__Assigned task__
What you return must match every record word for word.

__Excerpted records__
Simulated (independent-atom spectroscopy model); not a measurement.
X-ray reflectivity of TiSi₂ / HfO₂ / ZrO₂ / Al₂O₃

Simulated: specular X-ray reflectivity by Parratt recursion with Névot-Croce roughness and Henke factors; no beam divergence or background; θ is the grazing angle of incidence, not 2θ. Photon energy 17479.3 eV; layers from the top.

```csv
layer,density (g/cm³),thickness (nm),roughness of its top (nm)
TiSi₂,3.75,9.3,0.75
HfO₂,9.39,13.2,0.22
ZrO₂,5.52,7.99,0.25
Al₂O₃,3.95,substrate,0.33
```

__Exercise result__
Simulated (independent-atom spectroscopy model); not a measurement.
X-ray reflectivity of TiSi₂ / HfO₂ / ZrO₂ / Al₂O₃

Simulated: specular X-ray reflectivity by Parratt recursion with Névot-Croce roughness and Henke factors; no beam divergence or background; θ is the grazing angle of incidence, not 2θ. Photon energy 17479.3 eV; layers from the top.

```csv
layer,density (g/cm³),thickness (nm),roughness of its top (nm)
TiSi₂,3.75,9.3,0.75
HfO₂,9.39,13.2,0.22
ZrO₂,5.52,7.99,0.25
Al₂O₃,3.95,substrate,0.33
```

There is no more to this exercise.